_Work instruction_
Look below for the line holding "- Task: single point" and the line holding "Stress tensor (GPa, compression". Transcribe exactly those lines and all lines between them, nothing more.

•••••

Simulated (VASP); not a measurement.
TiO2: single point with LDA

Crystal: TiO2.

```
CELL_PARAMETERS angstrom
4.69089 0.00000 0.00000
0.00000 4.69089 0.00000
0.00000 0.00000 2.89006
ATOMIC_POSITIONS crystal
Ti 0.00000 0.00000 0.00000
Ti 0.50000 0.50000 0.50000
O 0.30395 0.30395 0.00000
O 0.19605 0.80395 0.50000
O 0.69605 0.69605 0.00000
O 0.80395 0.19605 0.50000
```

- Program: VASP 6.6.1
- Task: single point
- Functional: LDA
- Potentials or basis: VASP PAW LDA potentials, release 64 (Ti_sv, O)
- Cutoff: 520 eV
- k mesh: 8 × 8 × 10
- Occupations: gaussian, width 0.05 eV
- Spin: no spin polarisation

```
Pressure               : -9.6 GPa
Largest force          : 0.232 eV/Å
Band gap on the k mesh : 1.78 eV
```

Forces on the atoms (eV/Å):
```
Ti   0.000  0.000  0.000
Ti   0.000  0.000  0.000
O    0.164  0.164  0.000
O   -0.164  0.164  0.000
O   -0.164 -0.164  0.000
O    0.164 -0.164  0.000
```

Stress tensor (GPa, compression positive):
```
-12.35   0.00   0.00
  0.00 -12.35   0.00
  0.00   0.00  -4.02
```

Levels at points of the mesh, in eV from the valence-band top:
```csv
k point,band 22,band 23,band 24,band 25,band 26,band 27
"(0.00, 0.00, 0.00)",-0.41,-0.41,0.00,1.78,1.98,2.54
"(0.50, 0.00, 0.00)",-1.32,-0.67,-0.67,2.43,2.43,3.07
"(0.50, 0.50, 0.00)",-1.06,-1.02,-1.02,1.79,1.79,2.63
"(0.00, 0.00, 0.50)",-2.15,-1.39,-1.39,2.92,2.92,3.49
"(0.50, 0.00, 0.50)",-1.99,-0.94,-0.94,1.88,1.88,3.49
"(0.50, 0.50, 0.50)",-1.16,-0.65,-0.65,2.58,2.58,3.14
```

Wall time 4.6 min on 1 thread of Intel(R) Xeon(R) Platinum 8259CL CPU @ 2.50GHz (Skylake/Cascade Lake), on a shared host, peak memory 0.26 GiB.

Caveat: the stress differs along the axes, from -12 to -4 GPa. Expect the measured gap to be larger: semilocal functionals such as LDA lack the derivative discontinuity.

•••••

_Problem solution_
- Task: single point
- Functional: LDA
- Potentials or basis: VASP PAW LDA potentials, release 64 (Ti_sv, O)
- Cutoff: 520 eV
- k mesh: 8 × 8 × 10
- Occupations: gaussian, width 0.05 eV
- Spin: no spin polarisation

```
Pressure               : -9.6 GPa
Largest force          : 0.232 eV/Å
Band gap on the k mesh : 1.78 eV
```

Forces on the atoms (eV/Å):
```
Ti   0.000  0.000  0.000
Ti   0.000  0.000  0.000
O    0.164  0.164  0.000
O   -0.164  0.164  0.000
O   -0.164 -0.164  0.000
O    0.164 -0.164  0.000
```

Stress tensor (GPa, compression positive):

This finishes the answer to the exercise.